[[ Data listing open ]]
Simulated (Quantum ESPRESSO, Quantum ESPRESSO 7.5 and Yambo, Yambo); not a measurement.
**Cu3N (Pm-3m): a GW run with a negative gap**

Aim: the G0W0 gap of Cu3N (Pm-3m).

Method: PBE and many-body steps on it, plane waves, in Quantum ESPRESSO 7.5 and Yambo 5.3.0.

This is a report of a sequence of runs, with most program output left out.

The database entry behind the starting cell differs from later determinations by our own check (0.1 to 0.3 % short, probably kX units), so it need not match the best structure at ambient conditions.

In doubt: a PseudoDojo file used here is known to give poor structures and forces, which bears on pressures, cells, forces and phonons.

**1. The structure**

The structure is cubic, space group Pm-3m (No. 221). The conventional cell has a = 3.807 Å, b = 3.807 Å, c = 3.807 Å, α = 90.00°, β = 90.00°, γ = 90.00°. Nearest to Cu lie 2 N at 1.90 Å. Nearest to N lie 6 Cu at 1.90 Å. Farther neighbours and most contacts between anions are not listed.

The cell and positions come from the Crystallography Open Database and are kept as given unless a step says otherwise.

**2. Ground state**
[[ Data listing closed ]]

**Work request**
Copy out the entire material verbatim.

**Task answer**
Simulated (Quantum ESPRESSO, Quantum ESPRESSO 7.5 and Yambo, Yambo); not a measurement.
**Cu3N (Pm-3m): a GW run with a negative gap**

Aim: the G0W0 gap of Cu3N (Pm-3m).

Method: PBE and many-body steps on it, plane waves, in Quantum ESPRESSO 7.5 and Yambo 5.3.0.

This is a report of a sequence of runs, with most program output left out.

The database entry behind the starting cell differs from later determinations by our own check (0.1 to 0.3 % short, probably kX units), so it need not match the best structure at ambient conditions.

In doubt: a PseudoDojo file used here is known to give poor structures and forces, which bears on pressures, cells, forces and phonons.

**1. The structure**

The structure is cubic, space group Pm-3m (No. 221). The conventional cell has a = 3.807 Å, b = 3.807 Å, c = 3.807 Å, α = 90.00°, β = 90.00°, γ = 90.00°. Nearest to Cu lie 2 N at 1.90 Å. Nearest to N lie 6 Cu at 1.90 Å. Farther neighbours and most contacts between anions are not listed.

The cell and positions come from the Crystallography Open Database and are kept as given unless a step says otherwise.

**2. Ground state**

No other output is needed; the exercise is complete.